» **Exercise**
With nothing added and nothing dropped, write out all of the entries below.

<<<<
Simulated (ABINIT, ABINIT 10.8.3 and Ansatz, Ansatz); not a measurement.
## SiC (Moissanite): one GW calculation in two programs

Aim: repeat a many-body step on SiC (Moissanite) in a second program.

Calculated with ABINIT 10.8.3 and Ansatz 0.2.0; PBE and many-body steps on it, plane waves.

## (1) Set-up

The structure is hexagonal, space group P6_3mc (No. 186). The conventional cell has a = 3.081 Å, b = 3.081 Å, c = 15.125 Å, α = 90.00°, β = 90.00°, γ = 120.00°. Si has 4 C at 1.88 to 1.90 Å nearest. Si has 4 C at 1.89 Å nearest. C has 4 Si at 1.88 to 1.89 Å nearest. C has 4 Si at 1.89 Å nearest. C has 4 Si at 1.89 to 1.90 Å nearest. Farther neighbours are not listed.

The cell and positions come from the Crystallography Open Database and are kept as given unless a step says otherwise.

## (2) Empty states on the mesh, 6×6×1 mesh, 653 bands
>>>>

» **Task output**
Simulated (ABINIT, ABINIT 10.8.3 and Ansatz, Ansatz); not a measurement.
## SiC (Moissanite): one GW calculation in two programs

Aim: repeat a many-body step on SiC (Moissanite) in a second program.

Calculated with ABINIT 10.8.3 and Ansatz 0.2.0; PBE and many-body steps on it, plane waves.

## (1) Set-up

The structure is hexagonal, space group P6_3mc (No. 186). The conventional cell has a = 3.081 Å, b = 3.081 Å, c = 15.125 Å, α = 90.00°, β = 90.00°, γ = 120.00°. Si has 4 C at 1.88 to 1.90 Å nearest. Si has 4 C at 1.89 Å nearest. C has 4 Si at 1.88 to 1.89 Å nearest. C has 4 Si at 1.89 Å nearest. C has 4 Si at 1.89 to 1.90 Å nearest. Farther neighbours are not listed.

The cell and positions come from the Crystallography Open Database and are kept as given unless a step says otherwise.

## (2) Empty states on the mesh, 6×6×1 mesh, 653 bands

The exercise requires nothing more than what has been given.